Assigned task: Output the full listing exactly.

Provided information below:

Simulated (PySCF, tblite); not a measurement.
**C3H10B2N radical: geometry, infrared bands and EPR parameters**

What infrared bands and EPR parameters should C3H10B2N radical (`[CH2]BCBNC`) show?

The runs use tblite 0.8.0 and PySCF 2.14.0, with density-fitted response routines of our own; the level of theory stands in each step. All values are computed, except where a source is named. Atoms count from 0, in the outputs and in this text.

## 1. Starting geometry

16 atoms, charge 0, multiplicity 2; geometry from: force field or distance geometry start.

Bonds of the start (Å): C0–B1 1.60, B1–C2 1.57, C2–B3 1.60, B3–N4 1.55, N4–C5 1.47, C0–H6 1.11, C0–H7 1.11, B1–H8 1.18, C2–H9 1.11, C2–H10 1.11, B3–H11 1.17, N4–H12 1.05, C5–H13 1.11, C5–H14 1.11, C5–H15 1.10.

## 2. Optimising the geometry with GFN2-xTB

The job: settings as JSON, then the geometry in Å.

End of Provided information.

Task result:
Simulated (PySCF, tblite); not a measurement.
**C3H10B2N radical: geometry, infrared bands and EPR parameters**

What infrared bands and EPR parameters should C3H10B2N radical (`[CH2]BCBNC`) show?

The runs use tblite 0.8.0 and PySCF 2.14.0, with density-fitted response routines of our own; the level of theory stands in each step. All values are computed, except where a source is named. Atoms count from 0, in the outputs and in this text.

## 1. Starting geometry

16 atoms, charge 0, multiplicity 2; geometry from: force field or distance geometry start.

Bonds of the start (Å): C0–B1 1.60, B1–C2 1.57, C2–B3 1.60, B3–N4 1.55, N4–C5 1.47, C0–H6 1.11, C0–H7 1.11, B1–H8 1.18, C2–H9 1.11, C2–H10 1.11, B3–H11 1.17, N4–H12 1.05, C5–H13 1.11, C5–H14 1.11, C5–H15 1.10.

## 2. Optimising the geometry with GFN2-xTB

The job: settings as JSON, then the geometry in Å.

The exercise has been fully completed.